> Required action
Below are some entries. Reproduce them word for word.

▼

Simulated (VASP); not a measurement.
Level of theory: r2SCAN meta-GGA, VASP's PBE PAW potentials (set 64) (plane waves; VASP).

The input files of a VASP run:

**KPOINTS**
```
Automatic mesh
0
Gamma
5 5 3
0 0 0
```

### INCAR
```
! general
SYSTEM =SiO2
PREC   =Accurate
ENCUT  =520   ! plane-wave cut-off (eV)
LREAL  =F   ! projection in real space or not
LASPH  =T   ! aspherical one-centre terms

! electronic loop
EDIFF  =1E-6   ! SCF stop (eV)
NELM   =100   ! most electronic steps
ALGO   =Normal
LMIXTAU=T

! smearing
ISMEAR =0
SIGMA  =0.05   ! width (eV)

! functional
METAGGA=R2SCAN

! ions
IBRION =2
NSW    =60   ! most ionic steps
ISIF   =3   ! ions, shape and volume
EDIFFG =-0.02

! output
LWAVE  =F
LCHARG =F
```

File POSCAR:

▲

> Task answer
Simulated (VASP); not a measurement.
Level of theory: r2SCAN meta-GGA, VASP's PBE PAW potentials (set 64) (plane waves; VASP).

The input files of a VASP run:

**KPOINTS**
```
Automatic mesh
0
Gamma
5 5 3
0 0 0
```

### INCAR
```
! general
SYSTEM =SiO2
PREC   =Accurate
ENCUT  =520   ! plane-wave cut-off (eV)
LREAL  =F   ! projection in real space or not
LASPH  =T   ! aspherical one-centre terms

! electronic loop
EDIFF  =1E-6   ! SCF stop (eV)
NELM   =100   ! most electronic steps
ALGO   =Normal
LMIXTAU=T

! smearing
ISMEAR =0
SIGMA  =0.05   ! width (eV)

! functional
METAGGA=R2SCAN

! ions
IBRION =2
NSW    =60   ! most ionic steps
ISIF   =3   ! ions, shape and volume
EDIFFG =-0.02

! output
LWAVE  =F
LCHARG =F
```

File POSCAR:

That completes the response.